------------------------------------------------

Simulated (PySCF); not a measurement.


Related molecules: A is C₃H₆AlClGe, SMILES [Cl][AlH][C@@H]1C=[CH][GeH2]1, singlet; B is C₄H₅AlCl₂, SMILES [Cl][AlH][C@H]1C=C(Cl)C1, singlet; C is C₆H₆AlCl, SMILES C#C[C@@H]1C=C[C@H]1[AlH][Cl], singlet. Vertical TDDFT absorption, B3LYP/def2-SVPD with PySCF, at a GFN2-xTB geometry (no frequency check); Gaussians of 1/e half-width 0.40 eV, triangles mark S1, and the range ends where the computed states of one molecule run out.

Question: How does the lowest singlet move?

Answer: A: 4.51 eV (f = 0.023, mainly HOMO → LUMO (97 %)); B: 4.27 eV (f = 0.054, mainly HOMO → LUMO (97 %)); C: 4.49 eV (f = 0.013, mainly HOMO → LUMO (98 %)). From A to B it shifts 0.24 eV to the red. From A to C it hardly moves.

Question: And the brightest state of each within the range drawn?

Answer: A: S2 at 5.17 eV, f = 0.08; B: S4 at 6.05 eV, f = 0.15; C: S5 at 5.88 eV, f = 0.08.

------------------------------------------------

* [ASSIGNMENT]:
The whole listing should be copied verbatim.

* [ANSWER AREA]:
Simulated (PySCF); not a measurement.


Related molecules: A is C₃H₆AlClGe, SMILES [Cl][AlH][C@@H]1C=[CH][GeH2]1, singlet; B is C₄H₅AlCl₂, SMILES [Cl][AlH][C@H]1C=C(Cl)C1, singlet; C is C₆H₆AlCl, SMILES C#C[C@@H]1C=C[C@H]1[AlH][Cl], singlet. Vertical TDDFT absorption, B3LYP/def2-SVPD with PySCF, at a GFN2-xTB geometry (no frequency check); Gaussians of 1/e half-width 0.40 eV, triangles mark S1, and the range ends where the computed states of one molecule run out.

Question: How does the lowest singlet move?

Answer: A: 4.51 eV (f = 0.023, mainly HOMO → LUMO (97 %)); B: 4.27 eV (f = 0.054, mainly HOMO → LUMO (97 %)); C: 4.49 eV (f = 0.013, mainly HOMO → LUMO (98 %)). From A to B it shifts 0.24 eV to the red. From A to C it hardly moves.

Question: And the brightest state of each within the range drawn?

Answer: A: S2 at 5.17 eV, f = 0.08; B: S4 at 6.05 eV, f = 0.15; C: S5 at 5.88 eV, f = 0.08.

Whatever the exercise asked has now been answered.